## Requirement
Transcribe the records word for word, beginning with the first line and ending with the line that contains "Computed with DFT"; include nothing else.

»»
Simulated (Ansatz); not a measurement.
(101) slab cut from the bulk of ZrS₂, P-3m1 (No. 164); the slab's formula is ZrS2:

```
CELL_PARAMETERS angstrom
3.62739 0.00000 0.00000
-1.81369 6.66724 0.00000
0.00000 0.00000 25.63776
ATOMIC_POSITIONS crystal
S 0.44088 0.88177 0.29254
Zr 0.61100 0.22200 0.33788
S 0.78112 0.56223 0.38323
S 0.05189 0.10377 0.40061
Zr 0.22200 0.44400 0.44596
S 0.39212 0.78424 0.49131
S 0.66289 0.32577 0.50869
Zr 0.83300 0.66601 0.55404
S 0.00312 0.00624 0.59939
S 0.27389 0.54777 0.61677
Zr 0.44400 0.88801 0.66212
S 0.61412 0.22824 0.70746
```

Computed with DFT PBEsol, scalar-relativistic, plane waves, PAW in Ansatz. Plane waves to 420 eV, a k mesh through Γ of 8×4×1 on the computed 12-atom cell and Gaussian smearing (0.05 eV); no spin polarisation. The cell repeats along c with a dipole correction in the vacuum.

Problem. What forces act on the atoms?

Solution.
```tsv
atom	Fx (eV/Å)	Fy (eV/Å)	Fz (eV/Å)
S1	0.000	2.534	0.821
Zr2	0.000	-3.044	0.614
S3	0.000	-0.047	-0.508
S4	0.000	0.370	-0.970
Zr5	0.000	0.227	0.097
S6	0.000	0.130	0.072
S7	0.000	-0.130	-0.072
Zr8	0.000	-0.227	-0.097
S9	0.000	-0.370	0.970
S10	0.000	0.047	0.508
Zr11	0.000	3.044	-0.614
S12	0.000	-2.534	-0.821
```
««

## Exercise result
Simulated (Ansatz); not a measurement.
(101) slab cut from the bulk of ZrS₂, P-3m1 (No. 164); the slab's formula is ZrS2:

```
CELL_PARAMETERS angstrom
3.62739 0.00000 0.00000
-1.81369 6.66724 0.00000
0.00000 0.00000 25.63776
ATOMIC_POSITIONS crystal
S 0.44088 0.88177 0.29254
Zr 0.61100 0.22200 0.33788
S 0.78112 0.56223 0.38323
S 0.05189 0.10377 0.40061
Zr 0.22200 0.44400 0.44596
S 0.39212 0.78424 0.49131
S 0.66289 0.32577 0.50869
Zr 0.83300 0.66601 0.55404
S 0.00312 0.00624 0.59939
S 0.27389 0.54777 0.61677
Zr 0.44400 0.88801 0.66212
S 0.61412 0.22824 0.70746
```

Computed with DFT PBEsol, scalar-relativistic, plane waves, PAW in Ansatz. Plane waves to 420 eV, a k mesh through Γ of 8×4×1 on the computed 12-atom cell and Gaussian smearing (0.05 eV); no spin polarisation. The cell repeats along c with a dipole correction in the vacuum.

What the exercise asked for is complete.